| Requirement |
Reproduce the material that follows, please, but only from its first line to the line containing "Problem. Which composition", inclusive.

—————

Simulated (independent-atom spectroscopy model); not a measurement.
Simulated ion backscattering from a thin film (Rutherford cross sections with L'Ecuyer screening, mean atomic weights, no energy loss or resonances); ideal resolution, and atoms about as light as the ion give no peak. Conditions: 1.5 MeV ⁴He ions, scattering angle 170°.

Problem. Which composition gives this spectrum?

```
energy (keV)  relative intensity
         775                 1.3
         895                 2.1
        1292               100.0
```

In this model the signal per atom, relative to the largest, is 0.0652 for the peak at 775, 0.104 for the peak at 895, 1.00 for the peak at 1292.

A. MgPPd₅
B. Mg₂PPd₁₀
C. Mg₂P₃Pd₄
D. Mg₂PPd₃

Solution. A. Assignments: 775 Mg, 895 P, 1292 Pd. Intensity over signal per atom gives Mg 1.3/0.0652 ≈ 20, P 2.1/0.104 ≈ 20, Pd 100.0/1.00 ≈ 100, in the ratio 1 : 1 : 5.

—————

| Exercise solution |
Simulated (independent-atom spectroscopy model); not a measurement.
Simulated ion backscattering from a thin film (Rutherford cross sections with L'Ecuyer screening, mean atomic weights, no energy loss or resonances); ideal resolution, and atoms about as light as the ion give no peak. Conditions: 1.5 MeV ⁴He ions, scattering angle 170°.

Problem. Which composition gives this spectrum?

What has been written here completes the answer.